Activity:
Write out once more the lines running from the top of the entries below to the line with "Zero-point change 2.5", both ends included.

Data shown:
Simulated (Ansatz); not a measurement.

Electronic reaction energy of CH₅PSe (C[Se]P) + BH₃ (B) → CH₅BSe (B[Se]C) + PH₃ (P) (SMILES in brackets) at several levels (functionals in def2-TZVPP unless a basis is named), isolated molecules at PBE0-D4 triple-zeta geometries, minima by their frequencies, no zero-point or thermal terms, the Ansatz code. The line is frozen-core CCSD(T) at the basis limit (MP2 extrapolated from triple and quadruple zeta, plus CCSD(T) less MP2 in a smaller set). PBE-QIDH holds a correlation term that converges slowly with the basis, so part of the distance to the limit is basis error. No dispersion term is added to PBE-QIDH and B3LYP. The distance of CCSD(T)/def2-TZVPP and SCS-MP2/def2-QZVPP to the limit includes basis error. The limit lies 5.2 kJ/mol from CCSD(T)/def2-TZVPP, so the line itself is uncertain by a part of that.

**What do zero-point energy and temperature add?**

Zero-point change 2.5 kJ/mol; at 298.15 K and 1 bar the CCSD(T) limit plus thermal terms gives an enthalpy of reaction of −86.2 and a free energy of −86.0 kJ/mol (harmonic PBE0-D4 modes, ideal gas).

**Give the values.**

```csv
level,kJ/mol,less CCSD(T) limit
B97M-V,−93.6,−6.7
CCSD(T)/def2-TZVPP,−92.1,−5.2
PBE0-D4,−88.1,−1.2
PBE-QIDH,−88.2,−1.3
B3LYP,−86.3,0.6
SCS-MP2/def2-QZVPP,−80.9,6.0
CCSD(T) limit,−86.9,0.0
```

Task solution:
Simulated (Ansatz); not a measurement.

Electronic reaction energy of CH₅PSe (C[Se]P) + BH₃ (B) → CH₅BSe (B[Se]C) + PH₃ (P) (SMILES in brackets) at several levels (functionals in def2-TZVPP unless a basis is named), isolated molecules at PBE0-D4 triple-zeta geometries, minima by their frequencies, no zero-point or thermal terms, the Ansatz code. The line is frozen-core CCSD(T) at the basis limit (MP2 extrapolated from triple and quadruple zeta, plus CCSD(T) less MP2 in a smaller set). PBE-QIDH holds a correlation term that converges slowly with the basis, so part of the distance to the limit is basis error. No dispersion term is added to PBE-QIDH and B3LYP. The distance of CCSD(T)/def2-TZVPP and SCS-MP2/def2-QZVPP to the limit includes basis error. The limit lies 5.2 kJ/mol from CCSD(T)/def2-TZVPP, so the line itself is uncertain by a part of that.

**What do zero-point energy and temperature add?**

Zero-point change 2.5 kJ/mol; at 298.15 K and 1 bar the CCSD(T) limit plus thermal terms gives an enthalpy of reaction of −86.2 and a free energy of −86.0 kJ/mol (harmonic PBE0-D4 modes, ideal gas).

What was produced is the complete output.